**ENTRIES PROVIDED**
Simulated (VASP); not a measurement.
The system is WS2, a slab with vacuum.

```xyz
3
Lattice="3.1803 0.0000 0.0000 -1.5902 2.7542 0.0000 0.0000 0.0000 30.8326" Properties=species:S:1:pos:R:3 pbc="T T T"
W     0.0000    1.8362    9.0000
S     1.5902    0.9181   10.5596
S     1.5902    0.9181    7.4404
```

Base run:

**EXERCISE**
Give back all the records exactly as they stand.

**EXPECTED ANSWER**
Simulated (VASP); not a measurement.
The system is WS2, a slab with vacuum.

```xyz
3
Lattice="3.1803 0.0000 0.0000 -1.5902 2.7542 0.0000 0.0000 0.0000 30.8326" Properties=species:S:1:pos:R:3 pbc="T T T"
W     0.0000    1.8362    9.0000
S     1.5902    0.9181   10.5596
S     1.5902    0.9181    7.4404
```

Base run:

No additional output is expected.